### WORK REQUEST
Each record has to be repeated exactly as given.

### RECORD EXCERPTS
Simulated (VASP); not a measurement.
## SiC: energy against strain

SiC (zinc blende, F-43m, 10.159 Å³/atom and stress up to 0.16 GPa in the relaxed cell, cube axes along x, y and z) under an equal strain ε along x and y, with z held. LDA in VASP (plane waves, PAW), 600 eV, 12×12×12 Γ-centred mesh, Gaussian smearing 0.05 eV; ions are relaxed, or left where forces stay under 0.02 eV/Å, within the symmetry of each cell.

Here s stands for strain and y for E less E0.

### YOUR SOLUTION
Simulated (VASP); not a measurement.
## SiC: energy against strain

SiC (zinc blende, F-43m, 10.159 Å³/atom and stress up to 0.16 GPa in the relaxed cell, cube axes along x, y and z) under an equal strain ε along x and y, with z held. LDA in VASP (plane waves, PAW), 600 eV, 12×12×12 Γ-centred mesh, Gaussian smearing 0.05 eV; ions are relaxed, or left where forces stay under 0.02 eV/Å, within the symmetry of each cell.

Here s stands for strain and y for E less E0.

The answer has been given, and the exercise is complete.